» WORK REQUEST:
Please return the whole listing exactly.

» DATA UNDER STUDY:
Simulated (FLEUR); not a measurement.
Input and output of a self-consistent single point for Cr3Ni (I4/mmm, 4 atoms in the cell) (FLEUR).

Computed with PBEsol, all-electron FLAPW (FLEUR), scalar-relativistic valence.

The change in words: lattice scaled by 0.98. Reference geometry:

» TASK OUTPUT:
Simulated (FLEUR); not a measurement.
Input and output of a self-consistent single point for Cr3Ni (I4/mmm, 4 atoms in the cell) (FLEUR).

Computed with PBEsol, all-electron FLAPW (FLEUR), scalar-relativistic valence.

The change in words: lattice scaled by 0.98. Reference geometry:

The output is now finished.